Action item:
For each record below, give an exact transcription.

Data listing:
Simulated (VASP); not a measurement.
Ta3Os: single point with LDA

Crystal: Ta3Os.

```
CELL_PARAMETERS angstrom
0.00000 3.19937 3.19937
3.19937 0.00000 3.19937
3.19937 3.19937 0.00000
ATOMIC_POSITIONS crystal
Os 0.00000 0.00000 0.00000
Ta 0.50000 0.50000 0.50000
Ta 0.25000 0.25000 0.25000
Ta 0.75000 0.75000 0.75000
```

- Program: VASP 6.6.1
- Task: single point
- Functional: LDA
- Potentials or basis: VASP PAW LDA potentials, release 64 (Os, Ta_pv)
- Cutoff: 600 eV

Response box:
Simulated (VASP); not a measurement.
Ta3Os: single point with LDA

Crystal: Ta3Os.

```
CELL_PARAMETERS angstrom
0.00000 3.19937 3.19937
3.19937 0.00000 3.19937
3.19937 3.19937 0.00000
ATOMIC_POSITIONS crystal
Os 0.00000 0.00000 0.00000
Ta 0.50000 0.50000 0.50000
Ta 0.25000 0.25000 0.25000
Ta 0.75000 0.75000 0.75000
```

- Program: VASP 6.6.1
- Task: single point
- Functional: LDA
- Potentials or basis: VASP PAW LDA potentials, release 64 (Os, Ta_pv)
- Cutoff: 600 eV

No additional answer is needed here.